=== Section Start ===

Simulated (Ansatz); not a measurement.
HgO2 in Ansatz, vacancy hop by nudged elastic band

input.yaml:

=== Section End ===

= Work item =
Every record above must be set down again, word for word.

= Response =
Simulated (Ansatz); not a measurement.
HgO2 in Ansatz, vacancy hop by nudged elastic band

input.yaml:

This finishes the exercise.